Work instruction: Using the records below, quote only the span that opens with the line containing "1/2 | 1/2 | 1/2 |" and closes with the line containing "0 | 1/2 | 1/2 |", exactly and inclusively.

Material supplied:

================================

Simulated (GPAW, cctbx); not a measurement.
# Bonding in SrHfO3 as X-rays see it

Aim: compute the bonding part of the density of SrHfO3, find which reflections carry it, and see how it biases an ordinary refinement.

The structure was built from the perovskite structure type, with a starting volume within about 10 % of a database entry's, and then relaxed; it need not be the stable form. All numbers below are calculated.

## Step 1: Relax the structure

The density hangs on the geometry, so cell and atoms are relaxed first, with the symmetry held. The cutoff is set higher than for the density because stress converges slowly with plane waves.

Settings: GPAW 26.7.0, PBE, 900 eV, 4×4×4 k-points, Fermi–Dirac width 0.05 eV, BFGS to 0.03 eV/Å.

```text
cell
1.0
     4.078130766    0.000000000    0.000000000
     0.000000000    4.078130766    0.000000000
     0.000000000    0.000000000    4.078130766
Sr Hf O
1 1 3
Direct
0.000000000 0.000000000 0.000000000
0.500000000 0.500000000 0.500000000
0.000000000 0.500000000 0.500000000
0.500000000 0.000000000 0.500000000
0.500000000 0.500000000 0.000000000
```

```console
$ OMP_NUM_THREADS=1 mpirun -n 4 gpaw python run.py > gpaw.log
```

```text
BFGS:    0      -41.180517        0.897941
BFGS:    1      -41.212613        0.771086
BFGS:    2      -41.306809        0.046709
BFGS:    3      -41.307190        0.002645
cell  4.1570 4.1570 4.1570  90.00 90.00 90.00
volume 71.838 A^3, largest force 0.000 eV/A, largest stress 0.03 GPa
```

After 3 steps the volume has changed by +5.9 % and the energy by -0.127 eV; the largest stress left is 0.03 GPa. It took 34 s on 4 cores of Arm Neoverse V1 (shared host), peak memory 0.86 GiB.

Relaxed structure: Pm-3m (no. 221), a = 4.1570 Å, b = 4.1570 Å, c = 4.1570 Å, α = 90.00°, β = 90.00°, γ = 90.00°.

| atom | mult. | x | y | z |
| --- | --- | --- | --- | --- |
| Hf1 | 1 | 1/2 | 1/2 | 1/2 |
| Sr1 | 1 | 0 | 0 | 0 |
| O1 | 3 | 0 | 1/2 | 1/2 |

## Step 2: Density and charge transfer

================================

Exercise solution:
| Hf1 | 1 | 1/2 | 1/2 | 1/2 |
| Sr1 | 1 | 0 | 0 | 0 |
| O1 | 3 | 0 | 1/2 | 1/2 |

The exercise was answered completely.